─── Information shown ───
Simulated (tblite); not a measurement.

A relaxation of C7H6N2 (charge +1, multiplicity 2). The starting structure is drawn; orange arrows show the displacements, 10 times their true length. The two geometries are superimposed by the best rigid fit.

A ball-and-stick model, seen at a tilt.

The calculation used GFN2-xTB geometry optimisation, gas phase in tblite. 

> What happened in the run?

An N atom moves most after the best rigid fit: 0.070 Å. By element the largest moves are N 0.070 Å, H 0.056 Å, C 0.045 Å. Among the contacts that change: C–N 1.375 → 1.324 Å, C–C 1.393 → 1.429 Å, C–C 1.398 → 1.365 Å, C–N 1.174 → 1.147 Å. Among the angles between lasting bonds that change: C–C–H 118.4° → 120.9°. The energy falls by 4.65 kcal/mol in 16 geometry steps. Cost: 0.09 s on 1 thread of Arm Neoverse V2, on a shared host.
───

Work instruction: Each line of the records, from the opening one through the line holding "in the run?", should be restated word for word, with nothing else in the answer.

Answer area:
Simulated (tblite); not a measurement.

A relaxation of C7H6N2 (charge +1, multiplicity 2). The starting structure is drawn; orange arrows show the displacements, 10 times their true length. The two geometries are superimposed by the best rigid fit.

A ball-and-stick model, seen at a tilt.

The calculation used GFN2-xTB geometry optimisation, gas phase in tblite. 

> What happened in the run?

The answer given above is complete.